• **Brief**
Present an exact copy of each line below.

• **Listed entries**
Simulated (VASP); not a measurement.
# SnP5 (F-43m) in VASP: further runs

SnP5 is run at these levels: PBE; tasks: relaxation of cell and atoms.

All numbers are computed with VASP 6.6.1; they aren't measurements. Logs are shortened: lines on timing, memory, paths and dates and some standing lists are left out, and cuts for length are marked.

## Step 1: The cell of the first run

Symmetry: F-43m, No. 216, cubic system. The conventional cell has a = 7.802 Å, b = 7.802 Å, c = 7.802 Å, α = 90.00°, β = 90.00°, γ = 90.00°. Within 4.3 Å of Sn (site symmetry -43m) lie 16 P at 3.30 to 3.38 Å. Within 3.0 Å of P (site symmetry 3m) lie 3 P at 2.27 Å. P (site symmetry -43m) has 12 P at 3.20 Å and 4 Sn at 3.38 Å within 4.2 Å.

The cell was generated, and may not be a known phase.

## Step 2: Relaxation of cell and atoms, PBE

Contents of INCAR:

• **Task response**
Simulated (VASP); not a measurement.
# SnP5 (F-43m) in VASP: further runs

SnP5 is run at these levels: PBE; tasks: relaxation of cell and atoms.

All numbers are computed with VASP 6.6.1; they aren't measurements. Logs are shortened: lines on timing, memory, paths and dates and some standing lists are left out, and cuts for length are marked.

## Step 1: The cell of the first run

Symmetry: F-43m, No. 216, cubic system. The conventional cell has a = 7.802 Å, b = 7.802 Å, c = 7.802 Å, α = 90.00°, β = 90.00°, γ = 90.00°. Within 4.3 Å of Sn (site symmetry -43m) lie 16 P at 3.30 to 3.38 Å. Within 3.0 Å of P (site symmetry 3m) lie 3 P at 2.27 Å. P (site symmetry -43m) has 12 P at 3.20 Å and 4 Sn at 3.38 Å within 4.2 Å.

The cell was generated, and may not be a known phase.

## Step 2: Relaxation of cell and atoms, PBE

Contents of INCAR:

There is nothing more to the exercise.